Write out again, exactly, the lines of the listing below from the first one through the one that contains "Base run: PHREEQC, ion-association", and no other lines.

###

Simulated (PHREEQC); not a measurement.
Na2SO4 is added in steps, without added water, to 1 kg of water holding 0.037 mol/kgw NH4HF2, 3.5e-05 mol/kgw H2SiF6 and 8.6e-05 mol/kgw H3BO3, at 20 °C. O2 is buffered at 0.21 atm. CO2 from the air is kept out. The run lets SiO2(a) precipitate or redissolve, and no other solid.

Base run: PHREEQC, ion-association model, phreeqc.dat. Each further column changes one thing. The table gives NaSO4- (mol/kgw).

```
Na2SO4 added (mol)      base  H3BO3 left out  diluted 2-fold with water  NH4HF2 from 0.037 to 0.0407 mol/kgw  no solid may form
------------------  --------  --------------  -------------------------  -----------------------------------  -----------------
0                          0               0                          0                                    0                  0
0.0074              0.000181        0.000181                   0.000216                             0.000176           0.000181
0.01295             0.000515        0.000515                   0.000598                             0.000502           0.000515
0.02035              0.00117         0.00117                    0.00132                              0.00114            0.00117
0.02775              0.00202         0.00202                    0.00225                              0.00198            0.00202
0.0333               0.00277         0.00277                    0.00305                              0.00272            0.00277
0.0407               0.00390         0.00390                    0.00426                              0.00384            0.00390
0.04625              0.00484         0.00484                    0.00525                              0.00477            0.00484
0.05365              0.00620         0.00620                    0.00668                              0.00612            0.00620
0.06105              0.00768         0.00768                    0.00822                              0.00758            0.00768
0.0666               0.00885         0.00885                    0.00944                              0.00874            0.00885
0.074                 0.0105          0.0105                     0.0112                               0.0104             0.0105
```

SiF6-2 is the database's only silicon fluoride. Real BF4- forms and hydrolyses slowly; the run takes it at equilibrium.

###

§ **Task response**:
Simulated (PHREEQC); not a measurement.
Na2SO4 is added in steps, without added water, to 1 kg of water holding 0.037 mol/kgw NH4HF2, 3.5e-05 mol/kgw H2SiF6 and 8.6e-05 mol/kgw H3BO3, at 20 °C. O2 is buffered at 0.21 atm. CO2 from the air is kept out. The run lets SiO2(a) precipitate or redissolve, and no other solid.

Base run: PHREEQC, ion-association model, phreeqc.dat. Each further column changes one thing. The table gives NaSO4- (mol/kgw).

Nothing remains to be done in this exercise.